# TASK ITEM
Each record should appear again in the response exactly as it does in the original.

- - - -
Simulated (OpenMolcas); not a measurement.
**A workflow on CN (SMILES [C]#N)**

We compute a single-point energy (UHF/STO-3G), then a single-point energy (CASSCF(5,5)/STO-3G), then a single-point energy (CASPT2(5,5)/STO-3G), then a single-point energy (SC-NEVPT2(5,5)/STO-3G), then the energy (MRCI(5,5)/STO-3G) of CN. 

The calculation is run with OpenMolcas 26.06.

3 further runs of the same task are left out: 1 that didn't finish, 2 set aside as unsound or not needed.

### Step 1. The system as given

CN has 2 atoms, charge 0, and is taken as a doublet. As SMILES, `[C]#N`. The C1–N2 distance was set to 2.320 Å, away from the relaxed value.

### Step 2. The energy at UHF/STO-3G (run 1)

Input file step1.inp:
- - - -

# ANSWER AREA
Simulated (OpenMolcas); not a measurement.
**A workflow on CN (SMILES [C]#N)**

We compute a single-point energy (UHF/STO-3G), then a single-point energy (CASSCF(5,5)/STO-3G), then a single-point energy (CASPT2(5,5)/STO-3G), then a single-point energy (SC-NEVPT2(5,5)/STO-3G), then the energy (MRCI(5,5)/STO-3G) of CN. 

The calculation is run with OpenMolcas 26.06.

3 further runs of the same task are left out: 1 that didn't finish, 2 set aside as unsound or not needed.

### Step 1. The system as given

CN has 2 atoms, charge 0, and is taken as a doublet. As SMILES, `[C]#N`. The C1–N2 distance was set to 2.320 Å, away from the relaxed value.

### Step 2. The energy at UHF/STO-3G (run 1)

Input file step1.inp:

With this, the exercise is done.